____________

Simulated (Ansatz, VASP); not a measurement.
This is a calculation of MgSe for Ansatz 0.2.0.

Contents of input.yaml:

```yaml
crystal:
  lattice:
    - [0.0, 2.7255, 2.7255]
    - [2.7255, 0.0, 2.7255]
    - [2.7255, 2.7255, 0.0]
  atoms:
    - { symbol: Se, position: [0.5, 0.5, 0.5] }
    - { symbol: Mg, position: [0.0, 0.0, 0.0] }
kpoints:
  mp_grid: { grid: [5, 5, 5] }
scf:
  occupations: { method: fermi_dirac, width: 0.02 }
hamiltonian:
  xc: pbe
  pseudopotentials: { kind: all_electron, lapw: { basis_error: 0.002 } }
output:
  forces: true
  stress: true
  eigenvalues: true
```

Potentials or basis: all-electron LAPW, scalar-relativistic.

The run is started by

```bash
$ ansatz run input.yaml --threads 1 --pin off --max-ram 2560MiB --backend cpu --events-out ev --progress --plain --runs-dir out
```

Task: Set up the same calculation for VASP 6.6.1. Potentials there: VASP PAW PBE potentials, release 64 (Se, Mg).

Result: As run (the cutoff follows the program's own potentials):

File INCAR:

____________

Write out the data above again, word for word.

* [EXERCISE OUTPUT]:
Simulated (Ansatz, VASP); not a measurement.
This is a calculation of MgSe for Ansatz 0.2.0.

Contents of input.yaml:

```yaml
crystal:
  lattice:
    - [0.0, 2.7255, 2.7255]
    - [2.7255, 0.0, 2.7255]
    - [2.7255, 2.7255, 0.0]
  atoms:
    - { symbol: Se, position: [0.5, 0.5, 0.5] }
    - { symbol: Mg, position: [0.0, 0.0, 0.0] }
kpoints:
  mp_grid: { grid: [5, 5, 5] }
scf:
  occupations: { method: fermi_dirac, width: 0.02 }
hamiltonian:
  xc: pbe
  pseudopotentials: { kind: all_electron, lapw: { basis_error: 0.002 } }
output:
  forces: true
  stress: true
  eigenvalues: true
```

Potentials or basis: all-electron LAPW, scalar-relativistic.

The run is started by

```bash
$ ansatz run input.yaml --threads 1 --pin off --max-ram 2560MiB --backend cpu --events-out ev --progress --plain --runs-dir out
```

Task: Set up the same calculation for VASP 6.6.1. Potentials there: VASP PAW PBE potentials, release 64 (Se, Mg).

Result: As run (the cutoff follows the program's own potentials):

File INCAR:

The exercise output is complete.